» **Dataset entries**
....................
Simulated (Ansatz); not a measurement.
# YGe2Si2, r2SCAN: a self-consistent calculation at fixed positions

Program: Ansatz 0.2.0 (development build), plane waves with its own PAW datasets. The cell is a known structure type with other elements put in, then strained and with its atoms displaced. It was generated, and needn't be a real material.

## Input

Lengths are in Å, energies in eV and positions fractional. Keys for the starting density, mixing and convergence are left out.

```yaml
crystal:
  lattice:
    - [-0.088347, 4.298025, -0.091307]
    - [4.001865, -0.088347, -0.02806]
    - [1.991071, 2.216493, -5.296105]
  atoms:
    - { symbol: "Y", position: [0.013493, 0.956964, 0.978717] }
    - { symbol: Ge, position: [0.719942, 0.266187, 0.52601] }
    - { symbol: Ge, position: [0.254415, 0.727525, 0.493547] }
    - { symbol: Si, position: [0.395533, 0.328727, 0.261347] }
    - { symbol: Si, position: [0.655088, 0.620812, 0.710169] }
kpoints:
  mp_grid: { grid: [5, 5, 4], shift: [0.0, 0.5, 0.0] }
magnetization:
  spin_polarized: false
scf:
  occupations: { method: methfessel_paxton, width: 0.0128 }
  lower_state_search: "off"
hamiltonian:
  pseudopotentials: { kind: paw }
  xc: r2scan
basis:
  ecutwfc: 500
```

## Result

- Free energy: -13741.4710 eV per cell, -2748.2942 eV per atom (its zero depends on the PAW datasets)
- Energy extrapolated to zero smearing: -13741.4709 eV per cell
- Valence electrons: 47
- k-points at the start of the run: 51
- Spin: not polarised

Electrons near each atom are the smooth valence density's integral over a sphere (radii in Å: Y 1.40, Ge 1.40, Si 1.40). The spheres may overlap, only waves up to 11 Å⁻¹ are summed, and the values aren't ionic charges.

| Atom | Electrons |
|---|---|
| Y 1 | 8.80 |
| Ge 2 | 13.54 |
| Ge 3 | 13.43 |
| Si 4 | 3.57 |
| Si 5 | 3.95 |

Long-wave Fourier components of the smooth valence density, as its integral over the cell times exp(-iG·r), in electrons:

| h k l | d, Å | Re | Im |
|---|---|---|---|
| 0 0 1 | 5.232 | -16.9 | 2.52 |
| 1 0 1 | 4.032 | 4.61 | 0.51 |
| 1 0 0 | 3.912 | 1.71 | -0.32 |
....................

» **Work order**
From the listing above, the lines starting with the one that has "- Energy extrapolated" and running through the one that has "4.61 | 0.51 |" should be copied exactly, ends included.

» **Result**
- Energy extrapolated to zero smearing: -13741.4709 eV per cell
- Valence electrons: 47
- k-points at the start of the run: 51
- Spin: not polarised

Electrons near each atom are the smooth valence density's integral over a sphere (radii in Å: Y 1.40, Ge 1.40, Si 1.40). The spheres may overlap, only waves up to 11 Å⁻¹ are summed, and the values aren't ionic charges.

| Atom | Electrons |
|---|---|
| Y 1 | 8.80 |
| Ge 2 | 13.54 |
| Ge 3 | 13.43 |
| Si 4 | 3.57 |
| Si 5 | 3.95 |

Long-wave Fourier components of the smooth valence density, as its integral over the cell times exp(-iG·r), in electrons:

| h k l | d, Å | Re | Im |
|---|---|---|---|
| 0 0 1 | 5.232 | -16.9 | 2.52 |
| 1 0 1 | 4.032 | 4.61 | 0.51 |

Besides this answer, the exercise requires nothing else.